(PROVIDED MATERIAL Opens)

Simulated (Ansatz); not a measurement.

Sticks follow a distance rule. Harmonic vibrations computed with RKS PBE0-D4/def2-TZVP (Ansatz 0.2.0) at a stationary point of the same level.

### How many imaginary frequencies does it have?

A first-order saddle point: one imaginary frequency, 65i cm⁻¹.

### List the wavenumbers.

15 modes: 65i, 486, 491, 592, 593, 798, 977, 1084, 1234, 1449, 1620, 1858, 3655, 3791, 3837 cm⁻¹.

(PROVIDED MATERIAL Closes)

WORK ORDER: From the data above, output exactly the lines between the one containing "### How many" and the one containing "### List the wavenumbers.", counting both of them.

EXERCISE OUTPUT:
### How many imaginary frequencies does it have?

A first-order saddle point: one imaginary frequency, 65i cm⁻¹.

### List the wavenumbers.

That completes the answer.